*** Opening DATA ***
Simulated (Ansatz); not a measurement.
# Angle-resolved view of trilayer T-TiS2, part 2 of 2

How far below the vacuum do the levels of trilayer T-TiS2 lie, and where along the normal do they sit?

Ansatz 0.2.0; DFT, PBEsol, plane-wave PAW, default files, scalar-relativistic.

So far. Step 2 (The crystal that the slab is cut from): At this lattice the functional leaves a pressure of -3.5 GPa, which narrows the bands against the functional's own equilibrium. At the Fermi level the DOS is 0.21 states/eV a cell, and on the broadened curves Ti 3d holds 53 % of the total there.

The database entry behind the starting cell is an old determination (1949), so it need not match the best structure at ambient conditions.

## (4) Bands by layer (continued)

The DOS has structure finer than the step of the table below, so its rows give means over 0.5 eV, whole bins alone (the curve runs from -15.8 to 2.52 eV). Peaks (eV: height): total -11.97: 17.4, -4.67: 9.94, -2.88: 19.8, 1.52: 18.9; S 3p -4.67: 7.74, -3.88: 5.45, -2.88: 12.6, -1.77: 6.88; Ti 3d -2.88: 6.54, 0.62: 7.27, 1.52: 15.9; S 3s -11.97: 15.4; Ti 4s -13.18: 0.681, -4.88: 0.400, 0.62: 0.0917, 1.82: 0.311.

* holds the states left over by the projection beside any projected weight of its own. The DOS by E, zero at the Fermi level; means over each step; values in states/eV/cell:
*** Closing DATA ***

What you retype should run from the first line of the entries above through the line containing "## (4) Bands by layer (continued)", exactly and in full.

• _ANSWER BOX_:
Simulated (Ansatz); not a measurement.
# Angle-resolved view of trilayer T-TiS2, part 2 of 2

How far below the vacuum do the levels of trilayer T-TiS2 lie, and where along the normal do they sit?

Ansatz 0.2.0; DFT, PBEsol, plane-wave PAW, default files, scalar-relativistic.

So far. Step 2 (The crystal that the slab is cut from): At this lattice the functional leaves a pressure of -3.5 GPa, which narrows the bands against the functional's own equilibrium. At the Fermi level the DOS is 0.21 states/eV a cell, and on the broadened curves Ti 3d holds 53 % of the total there.

The database entry behind the starting cell is an old determination (1949), so it need not match the best structure at ambient conditions.

## (4) Bands by layer (continued)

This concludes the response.